=== RECORDED DATA ===

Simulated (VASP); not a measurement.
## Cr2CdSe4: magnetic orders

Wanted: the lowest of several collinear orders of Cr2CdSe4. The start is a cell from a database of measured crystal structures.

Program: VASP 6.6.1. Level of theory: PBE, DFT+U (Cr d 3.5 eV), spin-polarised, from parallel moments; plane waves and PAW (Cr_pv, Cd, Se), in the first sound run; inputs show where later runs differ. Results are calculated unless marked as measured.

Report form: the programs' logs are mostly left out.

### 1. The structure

===

# [WORK TASK]
Nothing in the listing should be left out; repeat it exactly.

# [EXERCISE SOLUTION]
Simulated (VASP); not a measurement.
## Cr2CdSe4: magnetic orders

Wanted: the lowest of several collinear orders of Cr2CdSe4. The start is a cell from a database of measured crystal structures.

Program: VASP 6.6.1. Level of theory: PBE, DFT+U (Cr d 3.5 eV), spin-polarised, from parallel moments; plane waves and PAW (Cr_pv, Cd, Se), in the first sound run; inputs show where later runs differ. Results are calculated unless marked as measured.

Report form: the programs' logs are mostly left out.

### 1. The structure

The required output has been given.